• **BRIEF**
Write out the whole listing, matching it exactly.

• **LISTED RECORDS**
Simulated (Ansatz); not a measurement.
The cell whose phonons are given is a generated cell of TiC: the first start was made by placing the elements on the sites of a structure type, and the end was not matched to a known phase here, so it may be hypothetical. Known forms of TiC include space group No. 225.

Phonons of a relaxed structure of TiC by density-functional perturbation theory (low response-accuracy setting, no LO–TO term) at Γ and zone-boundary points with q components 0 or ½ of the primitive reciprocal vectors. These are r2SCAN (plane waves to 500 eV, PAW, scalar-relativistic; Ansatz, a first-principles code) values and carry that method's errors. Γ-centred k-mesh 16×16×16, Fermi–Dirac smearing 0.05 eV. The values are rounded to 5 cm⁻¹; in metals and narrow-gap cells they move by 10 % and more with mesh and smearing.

• **TASK RESPONSE**
Simulated (Ansatz); not a measurement.
The cell whose phonons are given is a generated cell of TiC: the first start was made by placing the elements on the sites of a structure type, and the end was not matched to a known phase here, so it may be hypothetical. Known forms of TiC include space group No. 225.

Phonons of a relaxed structure of TiC by density-functional perturbation theory (low response-accuracy setting, no LO–TO term) at Γ and zone-boundary points with q components 0 or ½ of the primitive reciprocal vectors. These are r2SCAN (plane waves to 500 eV, PAW, scalar-relativistic; Ansatz, a first-principles code) values and carry that method's errors. Γ-centred k-mesh 16×16×16, Fermi–Dirac smearing 0.05 eV. The values are rounded to 5 cm⁻¹; in metals and narrow-gap cells they move by 10 % and more with mesh and smearing.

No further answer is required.